» **WORK ITEM**: Print the first line of the data below and every one after it, through the line containing "1.86–1.90 Å away.", exactly as written.

---------- EXTRACTED MATERIAL ----------

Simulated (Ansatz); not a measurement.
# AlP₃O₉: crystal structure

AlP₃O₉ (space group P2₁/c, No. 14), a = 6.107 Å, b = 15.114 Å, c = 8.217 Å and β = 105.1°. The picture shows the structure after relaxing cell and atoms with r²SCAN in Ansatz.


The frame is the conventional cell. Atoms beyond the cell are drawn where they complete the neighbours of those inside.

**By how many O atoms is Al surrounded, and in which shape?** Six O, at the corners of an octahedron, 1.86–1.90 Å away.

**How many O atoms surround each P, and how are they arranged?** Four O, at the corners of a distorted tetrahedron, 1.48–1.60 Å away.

----------

» **EXERCISE OUTPUT**:
Simulated (Ansatz); not a measurement.
# AlP₃O₉: crystal structure

AlP₃O₉ (space group P2₁/c, No. 14), a = 6.107 Å, b = 15.114 Å, c = 8.217 Å and β = 105.1°. The picture shows the structure after relaxing cell and atoms with r²SCAN in Ansatz.


The frame is the conventional cell. Atoms beyond the cell are drawn where they complete the neighbours of those inside.

**By how many O atoms is Al surrounded, and in which shape?** Six O, at the corners of an octahedron, 1.86–1.90 Å away.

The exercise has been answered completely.